--- START ---

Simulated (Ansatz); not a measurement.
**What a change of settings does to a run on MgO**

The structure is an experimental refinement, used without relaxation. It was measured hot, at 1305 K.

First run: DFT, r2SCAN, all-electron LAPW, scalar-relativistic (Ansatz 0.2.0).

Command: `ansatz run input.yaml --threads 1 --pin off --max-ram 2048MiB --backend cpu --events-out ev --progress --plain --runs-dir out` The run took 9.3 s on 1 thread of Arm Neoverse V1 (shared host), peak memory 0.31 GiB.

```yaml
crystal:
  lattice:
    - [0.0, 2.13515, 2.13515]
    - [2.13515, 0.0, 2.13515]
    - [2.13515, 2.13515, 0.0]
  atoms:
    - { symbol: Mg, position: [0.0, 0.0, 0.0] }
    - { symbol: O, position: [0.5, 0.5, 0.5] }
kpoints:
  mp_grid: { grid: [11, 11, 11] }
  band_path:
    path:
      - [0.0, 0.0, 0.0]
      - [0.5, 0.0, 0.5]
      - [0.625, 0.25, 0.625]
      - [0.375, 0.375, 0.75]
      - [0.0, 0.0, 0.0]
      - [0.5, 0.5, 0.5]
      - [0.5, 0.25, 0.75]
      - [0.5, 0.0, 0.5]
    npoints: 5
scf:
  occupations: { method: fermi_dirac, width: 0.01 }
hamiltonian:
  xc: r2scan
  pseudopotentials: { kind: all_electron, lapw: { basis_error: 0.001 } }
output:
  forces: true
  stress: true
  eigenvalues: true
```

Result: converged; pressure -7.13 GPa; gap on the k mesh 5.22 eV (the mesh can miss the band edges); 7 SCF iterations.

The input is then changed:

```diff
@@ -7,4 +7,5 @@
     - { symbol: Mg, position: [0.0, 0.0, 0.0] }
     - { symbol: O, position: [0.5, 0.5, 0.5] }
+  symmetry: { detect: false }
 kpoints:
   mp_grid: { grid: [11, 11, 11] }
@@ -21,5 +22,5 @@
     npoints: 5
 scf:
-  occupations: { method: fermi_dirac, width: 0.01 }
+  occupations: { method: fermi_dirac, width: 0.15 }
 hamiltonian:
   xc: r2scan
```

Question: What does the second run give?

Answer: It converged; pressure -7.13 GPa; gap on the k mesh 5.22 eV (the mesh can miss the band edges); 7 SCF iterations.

--- END ---

- _BRIEF_
Please give back exactly the lines of the listing above that run from the one containing "Result: converged; pressure" through the one containing "Question: What does the second run give?", and only those.

- _TASK ANSWER_
Result: converged; pressure -7.13 GPa; gap on the k mesh 5.22 eV (the mesh can miss the band edges); 7 SCF iterations.

The input is then changed:

```diff
@@ -7,4 +7,5 @@
     - { symbol: Mg, position: [0.0, 0.0, 0.0] }
     - { symbol: O, position: [0.5, 0.5, 0.5] }
+  symmetry: { detect: false }
 kpoints:
   mp_grid: { grid: [11, 11, 11] }
@@ -21,5 +22,5 @@
     npoints: 5
 scf:
-  occupations: { method: fermi_dirac, width: 0.01 }
+  occupations: { method: fermi_dirac, width: 0.15 }
 hamiltonian:
   xc: r2scan
```

Question: What does the second run give?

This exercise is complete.